━━ DATA UNDER STUDY
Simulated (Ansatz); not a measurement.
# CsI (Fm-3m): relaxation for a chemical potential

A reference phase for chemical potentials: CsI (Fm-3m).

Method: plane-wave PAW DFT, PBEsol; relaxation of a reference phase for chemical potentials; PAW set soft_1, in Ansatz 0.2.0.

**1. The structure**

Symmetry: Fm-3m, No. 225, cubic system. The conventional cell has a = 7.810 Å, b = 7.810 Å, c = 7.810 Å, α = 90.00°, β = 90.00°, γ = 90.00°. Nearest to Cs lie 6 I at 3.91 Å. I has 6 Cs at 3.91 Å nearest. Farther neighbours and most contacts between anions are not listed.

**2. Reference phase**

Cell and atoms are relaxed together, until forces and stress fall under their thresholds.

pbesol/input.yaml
━━━━

▶ _WORK REQUEST_
Every entry must appear in the answer, reproduced exactly.

▶ _EXERCISE RESPONSE_
Simulated (Ansatz); not a measurement.
# CsI (Fm-3m): relaxation for a chemical potential

A reference phase for chemical potentials: CsI (Fm-3m).

Method: plane-wave PAW DFT, PBEsol; relaxation of a reference phase for chemical potentials; PAW set soft_1, in Ansatz 0.2.0.

**1. The structure**

Symmetry: Fm-3m, No. 225, cubic system. The conventional cell has a = 7.810 Å, b = 7.810 Å, c = 7.810 Å, α = 90.00°, β = 90.00°, γ = 90.00°. Nearest to Cs lie 6 I at 3.91 Å. I has 6 Cs at 3.91 Å nearest. Farther neighbours and most contacts between anions are not listed.

**2. Reference phase**

Cell and atoms are relaxed together, until forces and stress fall under their thresholds.

pbesol/input.yaml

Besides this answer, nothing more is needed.